Source data START

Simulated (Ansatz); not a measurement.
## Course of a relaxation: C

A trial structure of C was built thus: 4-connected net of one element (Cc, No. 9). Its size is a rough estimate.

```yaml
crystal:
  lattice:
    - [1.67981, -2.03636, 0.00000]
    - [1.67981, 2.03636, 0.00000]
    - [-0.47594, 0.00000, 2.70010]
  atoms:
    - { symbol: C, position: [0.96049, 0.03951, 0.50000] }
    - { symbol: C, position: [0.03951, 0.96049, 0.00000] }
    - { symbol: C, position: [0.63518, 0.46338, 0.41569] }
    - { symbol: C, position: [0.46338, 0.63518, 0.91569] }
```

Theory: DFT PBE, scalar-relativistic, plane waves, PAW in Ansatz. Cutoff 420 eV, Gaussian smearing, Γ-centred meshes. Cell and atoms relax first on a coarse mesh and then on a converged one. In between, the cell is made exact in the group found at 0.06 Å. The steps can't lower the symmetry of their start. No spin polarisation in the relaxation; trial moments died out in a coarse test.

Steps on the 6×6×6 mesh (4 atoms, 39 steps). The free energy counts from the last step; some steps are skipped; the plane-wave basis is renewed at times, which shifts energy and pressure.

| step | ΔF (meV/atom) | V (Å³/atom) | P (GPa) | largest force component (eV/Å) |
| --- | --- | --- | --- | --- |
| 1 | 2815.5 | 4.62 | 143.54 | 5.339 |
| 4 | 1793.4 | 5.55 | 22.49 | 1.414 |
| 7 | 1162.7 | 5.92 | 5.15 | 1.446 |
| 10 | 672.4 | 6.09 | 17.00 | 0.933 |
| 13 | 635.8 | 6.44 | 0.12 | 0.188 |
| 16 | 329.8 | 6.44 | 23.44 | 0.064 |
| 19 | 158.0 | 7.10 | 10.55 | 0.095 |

Source data END

**Assigned task**
Every line from the top of the material above through the line holding "23.44 | 0.064 |" should be reproduced word for word, and nothing beyond it.

**Response box**
Simulated (Ansatz); not a measurement.
## Course of a relaxation: C

A trial structure of C was built thus: 4-connected net of one element (Cc, No. 9). Its size is a rough estimate.

```yaml
crystal:
  lattice:
    - [1.67981, -2.03636, 0.00000]
    - [1.67981, 2.03636, 0.00000]
    - [-0.47594, 0.00000, 2.70010]
  atoms:
    - { symbol: C, position: [0.96049, 0.03951, 0.50000] }
    - { symbol: C, position: [0.03951, 0.96049, 0.00000] }
    - { symbol: C, position: [0.63518, 0.46338, 0.41569] }
    - { symbol: C, position: [0.46338, 0.63518, 0.91569] }
```

Theory: DFT PBE, scalar-relativistic, plane waves, PAW in Ansatz. Cutoff 420 eV, Gaussian smearing, Γ-centred meshes. Cell and atoms relax first on a coarse mesh and then on a converged one. In between, the cell is made exact in the group found at 0.06 Å. The steps can't lower the symmetry of their start. No spin polarisation in the relaxation; trial moments died out in a coarse test.

Steps on the 6×6×6 mesh (4 atoms, 39 steps). The free energy counts from the last step; some steps are skipped; the plane-wave basis is renewed at times, which shifts energy and pressure.

| step | ΔF (meV/atom) | V (Å³/atom) | P (GPa) | largest force component (eV/Å) |
| --- | --- | --- | --- | --- |
| 1 | 2815.5 | 4.62 | 143.54 | 5.339 |
| 4 | 1793.4 | 5.55 | 22.49 | 1.414 |
| 7 | 1162.7 | 5.92 | 5.15 | 1.446 |
| 10 | 672.4 | 6.09 | 17.00 | 0.933 |
| 13 | 635.8 | 6.44 | 0.12 | 0.188 |
| 16 | 329.8 | 6.44 | 23.44 | 0.064 |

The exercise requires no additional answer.